------ Records supplied

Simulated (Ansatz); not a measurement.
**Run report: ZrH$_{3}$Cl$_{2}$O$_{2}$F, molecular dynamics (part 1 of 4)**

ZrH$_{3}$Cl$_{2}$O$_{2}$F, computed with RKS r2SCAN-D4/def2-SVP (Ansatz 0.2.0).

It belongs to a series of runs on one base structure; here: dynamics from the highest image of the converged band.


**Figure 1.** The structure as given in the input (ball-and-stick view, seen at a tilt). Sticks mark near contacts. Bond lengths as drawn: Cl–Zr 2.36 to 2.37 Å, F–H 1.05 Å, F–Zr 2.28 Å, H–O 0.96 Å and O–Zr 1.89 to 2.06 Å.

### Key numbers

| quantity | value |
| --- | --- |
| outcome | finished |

------------

| Brief |
Write the entire listing out again, word for word.

| Worked solution |
Simulated (Ansatz); not a measurement.
**Run report: ZrH$_{3}$Cl$_{2}$O$_{2}$F, molecular dynamics (part 1 of 4)**

ZrH$_{3}$Cl$_{2}$O$_{2}$F, computed with RKS r2SCAN-D4/def2-SVP (Ansatz 0.2.0).

It belongs to a series of runs on one base structure; here: dynamics from the highest image of the converged band.


**Figure 1.** The structure as given in the input (ball-and-stick view, seen at a tilt). Sticks mark near contacts. Bond lengths as drawn: Cl–Zr 2.36 to 2.37 Å, F–H 1.05 Å, F–Zr 2.28 Å, H–O 0.96 Å and O–Zr 1.89 to 2.06 Å.

### Key numbers

| quantity | value |
| --- | --- |
| outcome | finished |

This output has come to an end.